Study material >>
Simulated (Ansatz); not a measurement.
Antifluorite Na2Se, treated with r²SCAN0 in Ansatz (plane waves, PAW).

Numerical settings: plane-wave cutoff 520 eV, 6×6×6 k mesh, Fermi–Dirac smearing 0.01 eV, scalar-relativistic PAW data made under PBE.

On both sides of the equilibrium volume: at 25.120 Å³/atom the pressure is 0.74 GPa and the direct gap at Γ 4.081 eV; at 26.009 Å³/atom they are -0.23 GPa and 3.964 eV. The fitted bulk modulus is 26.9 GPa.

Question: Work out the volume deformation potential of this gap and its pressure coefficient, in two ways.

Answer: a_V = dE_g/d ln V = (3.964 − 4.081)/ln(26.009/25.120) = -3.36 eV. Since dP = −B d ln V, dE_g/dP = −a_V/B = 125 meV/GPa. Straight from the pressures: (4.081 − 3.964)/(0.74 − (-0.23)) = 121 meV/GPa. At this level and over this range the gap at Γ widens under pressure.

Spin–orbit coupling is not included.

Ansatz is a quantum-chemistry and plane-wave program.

Assignment >>
Which lines above run from the one containing "Antifluorite Na2Se, treated" down to the one containing "Spin–orbit coupling is not included."? Repeat exactly those, both ends included, and nothing else.

Exercise solution >>
Antifluorite Na2Se, treated with r²SCAN0 in Ansatz (plane waves, PAW).

Numerical settings: plane-wave cutoff 520 eV, 6×6×6 k mesh, Fermi–Dirac smearing 0.01 eV, scalar-relativistic PAW data made under PBE.

On both sides of the equilibrium volume: at 25.120 Å³/atom the pressure is 0.74 GPa and the direct gap at Γ 4.081 eV; at 26.009 Å³/atom they are -0.23 GPa and 3.964 eV. The fitted bulk modulus is 26.9 GPa.

Question: Work out the volume deformation potential of this gap and its pressure coefficient, in two ways.

Answer: a_V = dE_g/d ln V = (3.964 − 4.081)/ln(26.009/25.120) = -3.36 eV. Since dP = −B d ln V, dE_g/dP = −a_V/B = 125 meV/GPa. Straight from the pressures: (4.081 − 3.964)/(0.74 − (-0.23)) = 121 meV/GPa. At this level and over this range the gap at Γ widens under pressure.

Spin–orbit coupling is not included.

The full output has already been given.